**Required action**
Reproduce exactly the opening lines of the listing, stopping after the line that contains "Beam tilt 30° from the normal." and including it.

**Records shown**
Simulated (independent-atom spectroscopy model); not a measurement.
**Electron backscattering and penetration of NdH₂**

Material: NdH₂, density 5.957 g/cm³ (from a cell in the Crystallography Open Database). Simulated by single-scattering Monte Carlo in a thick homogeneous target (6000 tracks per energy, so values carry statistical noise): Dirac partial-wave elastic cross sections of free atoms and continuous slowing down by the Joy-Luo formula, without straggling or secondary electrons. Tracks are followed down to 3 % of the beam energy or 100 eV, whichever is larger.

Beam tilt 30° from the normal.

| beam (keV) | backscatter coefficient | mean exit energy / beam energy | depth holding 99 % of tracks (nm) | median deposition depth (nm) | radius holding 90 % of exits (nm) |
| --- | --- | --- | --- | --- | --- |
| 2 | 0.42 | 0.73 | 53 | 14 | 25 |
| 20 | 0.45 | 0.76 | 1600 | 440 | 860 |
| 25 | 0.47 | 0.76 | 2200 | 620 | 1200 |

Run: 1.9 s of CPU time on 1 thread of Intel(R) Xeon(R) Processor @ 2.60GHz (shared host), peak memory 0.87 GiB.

**Answer section**
Simulated (independent-atom spectroscopy model); not a measurement.
**Electron backscattering and penetration of NdH₂**

Material: NdH₂, density 5.957 g/cm³ (from a cell in the Crystallography Open Database). Simulated by single-scattering Monte Carlo in a thick homogeneous target (6000 tracks per energy, so values carry statistical noise): Dirac partial-wave elastic cross sections of free atoms and continuous slowing down by the Joy-Luo formula, without straggling or secondary electrons. Tracks are followed down to 3 % of the beam energy or 100 eV, whichever is larger.

Beam tilt 30° from the normal.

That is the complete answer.